▶ _ACTIVITY_
Every line from the start of the listing below through the line that contains "Input for Ansatz" is to be reproduced word for word.

──────── DATASET ENTRIES ────────

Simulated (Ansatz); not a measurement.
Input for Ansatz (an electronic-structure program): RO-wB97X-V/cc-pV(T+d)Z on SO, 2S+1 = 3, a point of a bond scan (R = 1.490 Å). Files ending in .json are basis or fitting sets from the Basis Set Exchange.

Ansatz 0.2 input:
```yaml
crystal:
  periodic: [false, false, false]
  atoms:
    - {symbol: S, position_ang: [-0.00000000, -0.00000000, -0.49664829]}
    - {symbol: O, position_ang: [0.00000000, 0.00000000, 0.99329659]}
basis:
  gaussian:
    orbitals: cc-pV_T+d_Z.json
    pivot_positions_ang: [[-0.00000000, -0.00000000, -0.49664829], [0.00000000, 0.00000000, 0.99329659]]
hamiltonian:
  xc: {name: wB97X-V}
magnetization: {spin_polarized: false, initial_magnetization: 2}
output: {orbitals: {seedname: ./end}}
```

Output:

────────

▶ _YOUR SOLUTION_
Simulated (Ansatz); not a measurement.
Input for Ansatz (an electronic-structure program): RO-wB97X-V/cc-pV(T+d)Z on SO, 2S+1 = 3, a point of a bond scan (R = 1.490 Å). Files ending in .json are basis or fitting sets from the Basis Set Exchange.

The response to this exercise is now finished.